DATA EXTRACTS:
++++++++++++++++++++
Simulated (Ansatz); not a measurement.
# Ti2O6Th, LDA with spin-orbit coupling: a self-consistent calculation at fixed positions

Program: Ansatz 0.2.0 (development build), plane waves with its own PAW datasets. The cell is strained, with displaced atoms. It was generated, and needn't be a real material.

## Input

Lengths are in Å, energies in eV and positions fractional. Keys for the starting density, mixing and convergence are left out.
++++++++++++++++++++

ACTIVITY: Exact copy required. Retype all of the entries word for word.

TASK RESPONSE:
Simulated (Ansatz); not a measurement.
# Ti2O6Th, LDA with spin-orbit coupling: a self-consistent calculation at fixed positions

Program: Ansatz 0.2.0 (development build), plane waves with its own PAW datasets. The cell is strained, with displaced atoms. It was generated, and needn't be a real material.

## Input

Lengths are in Å, energies in eV and positions fractional. Keys for the starting density, mixing and convergence are left out.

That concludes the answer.